**Record extracts**
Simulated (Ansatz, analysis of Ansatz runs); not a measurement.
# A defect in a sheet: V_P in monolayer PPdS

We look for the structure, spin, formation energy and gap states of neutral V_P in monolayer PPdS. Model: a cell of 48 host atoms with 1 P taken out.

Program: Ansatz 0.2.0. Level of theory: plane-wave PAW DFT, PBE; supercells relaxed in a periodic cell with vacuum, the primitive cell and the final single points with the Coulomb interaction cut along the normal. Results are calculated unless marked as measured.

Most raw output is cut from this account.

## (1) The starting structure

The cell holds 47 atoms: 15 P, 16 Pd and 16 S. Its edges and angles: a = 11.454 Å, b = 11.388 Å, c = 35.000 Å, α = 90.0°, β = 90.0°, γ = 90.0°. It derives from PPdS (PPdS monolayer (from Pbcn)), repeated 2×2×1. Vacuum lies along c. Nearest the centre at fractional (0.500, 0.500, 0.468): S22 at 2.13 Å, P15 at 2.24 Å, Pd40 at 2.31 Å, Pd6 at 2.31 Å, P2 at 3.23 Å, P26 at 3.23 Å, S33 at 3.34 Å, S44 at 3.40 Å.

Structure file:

**Task item**
The lines to retype, exactly and only, run from the first line of the material through the line with "# A defect in a sheet: V_P in monolayer PPdS".

**Task solution**
Simulated (Ansatz, analysis of Ansatz runs); not a measurement.
# A defect in a sheet: V_P in monolayer PPdS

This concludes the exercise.